● Work instruction
Only the lines from the one containing "(Å) | Time (s) |" through the one containing "2 % | 0.120 | 38 |" should be printed, exactly as they appear below, with both ends included.

● Data supplied
------------------------------------------------

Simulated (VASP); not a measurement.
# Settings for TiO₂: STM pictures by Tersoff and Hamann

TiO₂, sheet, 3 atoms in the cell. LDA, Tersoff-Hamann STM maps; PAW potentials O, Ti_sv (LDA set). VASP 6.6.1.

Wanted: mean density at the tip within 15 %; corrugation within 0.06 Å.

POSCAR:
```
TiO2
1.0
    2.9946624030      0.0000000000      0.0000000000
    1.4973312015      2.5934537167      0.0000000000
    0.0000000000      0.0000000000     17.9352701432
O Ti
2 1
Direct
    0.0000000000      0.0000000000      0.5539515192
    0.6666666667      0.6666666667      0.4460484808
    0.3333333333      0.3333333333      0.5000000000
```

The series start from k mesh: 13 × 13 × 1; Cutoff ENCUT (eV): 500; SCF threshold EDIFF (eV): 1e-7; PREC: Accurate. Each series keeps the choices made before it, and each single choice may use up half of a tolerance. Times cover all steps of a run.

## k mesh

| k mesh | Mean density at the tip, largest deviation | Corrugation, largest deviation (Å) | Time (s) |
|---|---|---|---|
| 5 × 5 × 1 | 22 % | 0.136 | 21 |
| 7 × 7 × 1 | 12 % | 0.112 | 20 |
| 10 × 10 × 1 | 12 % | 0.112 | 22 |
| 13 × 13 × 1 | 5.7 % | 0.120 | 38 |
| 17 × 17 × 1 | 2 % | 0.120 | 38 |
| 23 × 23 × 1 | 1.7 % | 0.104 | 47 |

------------------------------------------------

● Solution
| k mesh | Mean density at the tip, largest deviation | Corrugation, largest deviation (Å) | Time (s) |
|---|---|---|---|
| 5 × 5 × 1 | 22 % | 0.136 | 21 |
| 7 × 7 × 1 | 12 % | 0.112 | 20 |
| 10 × 10 × 1 | 12 % | 0.112 | 22 |
| 13 × 13 × 1 | 5.7 % | 0.120 | 38 |
| 17 × 17 × 1 | 2 % | 0.120 | 38 |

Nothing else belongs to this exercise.